*DATA FOR ANALYSIS*:
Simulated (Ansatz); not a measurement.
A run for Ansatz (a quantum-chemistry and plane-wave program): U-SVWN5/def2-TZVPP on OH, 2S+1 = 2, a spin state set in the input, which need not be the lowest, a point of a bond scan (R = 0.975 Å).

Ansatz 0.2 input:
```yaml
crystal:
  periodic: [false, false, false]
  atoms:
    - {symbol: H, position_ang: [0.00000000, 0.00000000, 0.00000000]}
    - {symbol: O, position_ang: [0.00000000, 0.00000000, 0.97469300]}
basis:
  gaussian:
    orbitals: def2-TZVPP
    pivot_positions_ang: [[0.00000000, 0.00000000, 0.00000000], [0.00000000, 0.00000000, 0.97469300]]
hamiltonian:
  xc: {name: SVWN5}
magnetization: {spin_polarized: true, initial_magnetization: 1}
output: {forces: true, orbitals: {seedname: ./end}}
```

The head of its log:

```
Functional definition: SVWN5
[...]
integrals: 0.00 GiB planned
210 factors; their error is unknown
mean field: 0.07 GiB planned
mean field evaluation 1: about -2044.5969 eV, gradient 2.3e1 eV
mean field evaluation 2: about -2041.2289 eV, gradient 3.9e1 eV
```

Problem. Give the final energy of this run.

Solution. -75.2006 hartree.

*ACTION ITEM*:
Find the line with "The head of" in the material above. Reproduce it and each line after it up to and including the line with "Problem. Give the final energy of this run.".

*WRITTEN RESPONSE*:
The head of its log:

```
Functional definition: SVWN5
[...]
integrals: 0.00 GiB planned
210 factors; their error is unknown
mean field: 0.07 GiB planned
mean field evaluation 1: about -2044.5969 eV, gradient 2.3e1 eV
mean field evaluation 2: about -2041.2289 eV, gradient 3.9e1 eV
```

Problem. Give the final energy of this run.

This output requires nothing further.